## Source data
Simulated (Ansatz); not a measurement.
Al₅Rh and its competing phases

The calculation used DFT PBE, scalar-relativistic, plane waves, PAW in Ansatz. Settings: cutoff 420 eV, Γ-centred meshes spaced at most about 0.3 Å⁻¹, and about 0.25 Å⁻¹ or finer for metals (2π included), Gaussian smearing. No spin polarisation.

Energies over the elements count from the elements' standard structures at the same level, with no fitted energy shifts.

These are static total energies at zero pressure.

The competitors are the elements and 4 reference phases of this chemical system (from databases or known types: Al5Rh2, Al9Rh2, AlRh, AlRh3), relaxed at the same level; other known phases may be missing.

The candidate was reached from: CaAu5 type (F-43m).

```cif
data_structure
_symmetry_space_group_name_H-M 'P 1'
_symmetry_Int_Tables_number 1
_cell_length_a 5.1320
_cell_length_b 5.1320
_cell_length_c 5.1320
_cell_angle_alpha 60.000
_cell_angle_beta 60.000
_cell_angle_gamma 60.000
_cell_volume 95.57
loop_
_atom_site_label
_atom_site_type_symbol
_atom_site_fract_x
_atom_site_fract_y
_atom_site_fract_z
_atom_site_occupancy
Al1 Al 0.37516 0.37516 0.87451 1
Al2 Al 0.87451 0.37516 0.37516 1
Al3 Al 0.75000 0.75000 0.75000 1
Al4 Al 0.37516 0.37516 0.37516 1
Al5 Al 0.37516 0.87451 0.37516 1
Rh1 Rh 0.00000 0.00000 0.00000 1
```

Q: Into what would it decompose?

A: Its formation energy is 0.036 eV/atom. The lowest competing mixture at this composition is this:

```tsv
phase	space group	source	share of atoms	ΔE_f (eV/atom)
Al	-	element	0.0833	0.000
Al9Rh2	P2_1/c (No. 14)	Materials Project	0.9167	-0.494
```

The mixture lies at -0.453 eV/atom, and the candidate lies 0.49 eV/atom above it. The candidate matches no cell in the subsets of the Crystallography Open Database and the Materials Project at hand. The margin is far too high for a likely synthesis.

## Action item
Your answer must consist solely of the lines from the top of the entries above through the line containing "These are static", copied exactly, both ends included.

## Exercise answer
Simulated (Ansatz); not a measurement.
Al₅Rh and its competing phases

The calculation used DFT PBE, scalar-relativistic, plane waves, PAW in Ansatz. Settings: cutoff 420 eV, Γ-centred meshes spaced at most about 0.3 Å⁻¹, and about 0.25 Å⁻¹ or finer for metals (2π included), Gaussian smearing. No spin polarisation.

Energies over the elements count from the elements' standard structures at the same level, with no fitted energy shifts.

These are static total energies at zero pressure.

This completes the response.